## Work instruction
The data should be restated word for word, in full.

● ● ● ● ●
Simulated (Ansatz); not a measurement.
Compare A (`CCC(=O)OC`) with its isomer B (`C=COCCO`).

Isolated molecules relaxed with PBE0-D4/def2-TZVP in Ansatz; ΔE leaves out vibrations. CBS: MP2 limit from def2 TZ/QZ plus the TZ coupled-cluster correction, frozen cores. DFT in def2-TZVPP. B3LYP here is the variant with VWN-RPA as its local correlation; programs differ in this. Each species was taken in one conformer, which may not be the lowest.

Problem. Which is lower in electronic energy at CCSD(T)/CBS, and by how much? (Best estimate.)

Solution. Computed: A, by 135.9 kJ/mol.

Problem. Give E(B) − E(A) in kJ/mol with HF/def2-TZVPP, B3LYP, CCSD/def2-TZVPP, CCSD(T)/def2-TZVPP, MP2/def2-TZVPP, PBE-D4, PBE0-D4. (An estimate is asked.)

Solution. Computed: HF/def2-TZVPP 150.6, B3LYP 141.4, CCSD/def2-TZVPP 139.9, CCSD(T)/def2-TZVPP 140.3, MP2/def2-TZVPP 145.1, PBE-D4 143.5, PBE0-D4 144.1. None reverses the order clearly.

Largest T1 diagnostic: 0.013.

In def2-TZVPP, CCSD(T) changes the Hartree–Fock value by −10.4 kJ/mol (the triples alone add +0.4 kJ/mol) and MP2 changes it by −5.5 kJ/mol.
● ● ● ● ●

## Expected answer
Simulated (Ansatz); not a measurement.
Compare A (`CCC(=O)OC`) with its isomer B (`C=COCCO`).

Isolated molecules relaxed with PBE0-D4/def2-TZVP in Ansatz; ΔE leaves out vibrations. CBS: MP2 limit from def2 TZ/QZ plus the TZ coupled-cluster correction, frozen cores. DFT in def2-TZVPP. B3LYP here is the variant with VWN-RPA as its local correlation; programs differ in this. Each species was taken in one conformer, which may not be the lowest.

Problem. Which is lower in electronic energy at CCSD(T)/CBS, and by how much? (Best estimate.)

Solution. Computed: A, by 135.9 kJ/mol.

Problem. Give E(B) − E(A) in kJ/mol with HF/def2-TZVPP, B3LYP, CCSD/def2-TZVPP, CCSD(T)/def2-TZVPP, MP2/def2-TZVPP, PBE-D4, PBE0-D4. (An estimate is asked.)

Solution. Computed: HF/def2-TZVPP 150.6, B3LYP 141.4, CCSD/def2-TZVPP 139.9, CCSD(T)/def2-TZVPP 140.3, MP2/def2-TZVPP 145.1, PBE-D4 143.5, PBE0-D4 144.1. None reverses the order clearly.

Largest T1 diagnostic: 0.013.

In def2-TZVPP, CCSD(T) changes the Hartree–Fock value by −10.4 kJ/mol (the triples alone add +0.4 kJ/mol) and MP2 changes it by −5.5 kJ/mol.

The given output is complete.